:: Work item ::
Only one stretch of the data below is wanted: the lines from the one with "Write the connection table." through the one with "N7: Si1, H11, H12", repeated exactly.

:: Records shown ::
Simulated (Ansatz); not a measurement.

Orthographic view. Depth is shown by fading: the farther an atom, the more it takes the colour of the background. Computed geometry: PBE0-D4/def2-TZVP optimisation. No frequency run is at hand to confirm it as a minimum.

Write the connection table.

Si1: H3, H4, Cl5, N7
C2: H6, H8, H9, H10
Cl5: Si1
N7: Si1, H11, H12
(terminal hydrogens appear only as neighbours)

:: Reply ::
Write the connection table.

Si1: H3, H4, Cl5, N7
C2: H6, H8, H9, H10
Cl5: Si1
N7: Si1, H11, H12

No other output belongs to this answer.